WORK TASK: What appears from the first line of the data below through the line containing "The change under", both included, should be copied exactly, and nothing else.

DATA SUPPLIED:
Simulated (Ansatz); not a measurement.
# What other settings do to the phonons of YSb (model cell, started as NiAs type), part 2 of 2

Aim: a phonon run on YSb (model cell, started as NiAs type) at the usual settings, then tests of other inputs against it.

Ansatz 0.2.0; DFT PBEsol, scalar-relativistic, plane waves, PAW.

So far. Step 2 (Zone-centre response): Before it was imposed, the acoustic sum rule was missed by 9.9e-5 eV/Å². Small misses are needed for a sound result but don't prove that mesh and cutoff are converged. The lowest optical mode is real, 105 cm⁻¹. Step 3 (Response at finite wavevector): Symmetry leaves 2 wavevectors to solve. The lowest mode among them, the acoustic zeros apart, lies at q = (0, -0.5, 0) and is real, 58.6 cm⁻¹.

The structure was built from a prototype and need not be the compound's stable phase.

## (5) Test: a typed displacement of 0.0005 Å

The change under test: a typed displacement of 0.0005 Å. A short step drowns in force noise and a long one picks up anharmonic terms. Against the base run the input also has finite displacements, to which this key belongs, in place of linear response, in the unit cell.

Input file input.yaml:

WRITTEN SOLUTION:
Simulated (Ansatz); not a measurement.
# What other settings do to the phonons of YSb (model cell, started as NiAs type), part 2 of 2

Aim: a phonon run on YSb (model cell, started as NiAs type) at the usual settings, then tests of other inputs against it.

Ansatz 0.2.0; DFT PBEsol, scalar-relativistic, plane waves, PAW.

So far. Step 2 (Zone-centre response): Before it was imposed, the acoustic sum rule was missed by 9.9e-5 eV/Å². Small misses are needed for a sound result but don't prove that mesh and cutoff are converged. The lowest optical mode is real, 105 cm⁻¹. Step 3 (Response at finite wavevector): Symmetry leaves 2 wavevectors to solve. The lowest mode among them, the acoustic zeros apart, lies at q = (0, -0.5, 0) and is real, 58.6 cm⁻¹.

The structure was built from a prototype and need not be the compound's stable phase.

## (5) Test: a typed displacement of 0.0005 Å

The change under test: a typed displacement of 0.0005 Å. A short step drowns in force noise and a long one picks up anharmonic terms. Against the base run the input also has finite displacements, to which this key belongs, in place of linear response, in the unit cell.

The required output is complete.